REQUIRED ACTION. The answer should consist solely of the lines from the first one below through the line containing "maximum | at X |", copied exactly.

───── EXCERPTED DATA
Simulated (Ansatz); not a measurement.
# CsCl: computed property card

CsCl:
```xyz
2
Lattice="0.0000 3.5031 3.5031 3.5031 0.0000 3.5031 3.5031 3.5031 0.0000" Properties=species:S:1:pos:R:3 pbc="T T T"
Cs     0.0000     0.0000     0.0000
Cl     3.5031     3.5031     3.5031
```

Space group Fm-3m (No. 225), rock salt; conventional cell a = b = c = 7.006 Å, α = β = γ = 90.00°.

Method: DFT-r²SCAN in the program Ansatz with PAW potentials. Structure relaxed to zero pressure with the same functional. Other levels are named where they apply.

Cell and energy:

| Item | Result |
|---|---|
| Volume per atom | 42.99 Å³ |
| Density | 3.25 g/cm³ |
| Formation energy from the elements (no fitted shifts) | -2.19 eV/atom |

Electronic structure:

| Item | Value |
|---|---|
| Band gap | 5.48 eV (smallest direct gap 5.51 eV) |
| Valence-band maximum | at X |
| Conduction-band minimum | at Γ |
──────────

EXERCISE SOLUTION.
Simulated (Ansatz); not a measurement.
# CsCl: computed property card

CsCl:
```xyz
2
Lattice="0.0000 3.5031 3.5031 3.5031 0.0000 3.5031 3.5031 3.5031 0.0000" Properties=species:S:1:pos:R:3 pbc="T T T"
Cs     0.0000     0.0000     0.0000
Cl     3.5031     3.5031     3.5031
```

Space group Fm-3m (No. 225), rock salt; conventional cell a = b = c = 7.006 Å, α = β = γ = 90.00°.

Method: DFT-r²SCAN in the program Ansatz with PAW potentials. Structure relaxed to zero pressure with the same functional. Other levels are named where they apply.

Cell and energy:

| Item | Result |
|---|---|
| Volume per atom | 42.99 Å³ |
| Density | 3.25 g/cm³ |
| Formation energy from the elements (no fitted shifts) | -2.19 eV/atom |

Electronic structure:

| Item | Value |
|---|---|
| Band gap | 5.48 eV (smallest direct gap 5.51 eV) |
| Valence-band maximum | at X |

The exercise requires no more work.